■ EXERCISE
Output exactly the first line of the listing and each line after it, through the line that contains "A: It converged."; add nothing else.

■ DATA EXTRACT
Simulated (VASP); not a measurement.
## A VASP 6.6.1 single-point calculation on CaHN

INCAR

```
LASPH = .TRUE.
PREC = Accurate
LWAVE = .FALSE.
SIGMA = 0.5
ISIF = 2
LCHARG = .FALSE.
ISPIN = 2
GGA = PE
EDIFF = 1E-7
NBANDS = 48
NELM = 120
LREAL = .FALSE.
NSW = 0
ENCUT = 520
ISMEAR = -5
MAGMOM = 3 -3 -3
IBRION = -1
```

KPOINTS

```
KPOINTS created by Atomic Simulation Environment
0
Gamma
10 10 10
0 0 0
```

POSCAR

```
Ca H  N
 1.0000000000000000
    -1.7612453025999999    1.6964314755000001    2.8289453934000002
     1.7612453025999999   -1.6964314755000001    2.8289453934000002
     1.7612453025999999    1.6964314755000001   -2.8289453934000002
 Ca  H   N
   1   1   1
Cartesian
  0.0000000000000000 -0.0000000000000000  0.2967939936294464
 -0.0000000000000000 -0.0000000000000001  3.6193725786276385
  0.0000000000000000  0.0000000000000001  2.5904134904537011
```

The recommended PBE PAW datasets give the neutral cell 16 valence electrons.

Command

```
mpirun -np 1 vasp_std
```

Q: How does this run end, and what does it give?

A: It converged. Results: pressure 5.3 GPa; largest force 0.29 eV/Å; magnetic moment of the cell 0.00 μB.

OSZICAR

■ TASK RESULT
Simulated (VASP); not a measurement.
## A VASP 6.6.1 single-point calculation on CaHN

INCAR

```
LASPH = .TRUE.
PREC = Accurate
LWAVE = .FALSE.
SIGMA = 0.5
ISIF = 2
LCHARG = .FALSE.
ISPIN = 2
GGA = PE
EDIFF = 1E-7
NBANDS = 48
NELM = 120
LREAL = .FALSE.
NSW = 0
ENCUT = 520
ISMEAR = -5
MAGMOM = 3 -3 -3
IBRION = -1
```

KPOINTS

```
KPOINTS created by Atomic Simulation Environment
0
Gamma
10 10 10
0 0 0
```

POSCAR

```
Ca H  N
 1.0000000000000000
    -1.7612453025999999    1.6964314755000001    2.8289453934000002
     1.7612453025999999   -1.6964314755000001    2.8289453934000002
     1.7612453025999999    1.6964314755000001   -2.8289453934000002
 Ca  H   N
   1   1   1
Cartesian
  0.0000000000000000 -0.0000000000000000  0.2967939936294464
 -0.0000000000000000 -0.0000000000000001  3.6193725786276385
  0.0000000000000000  0.0000000000000001  2.5904134904537011
```

The recommended PBE PAW datasets give the neutral cell 16 valence electrons.

Command

```
mpirun -np 1 vasp_std
```

Q: How does this run end, and what does it give?

A: It converged. Results: pressure 5.3 GPa; largest force 0.29 eV/Å; magnetic moment of the cell 0.00 μB.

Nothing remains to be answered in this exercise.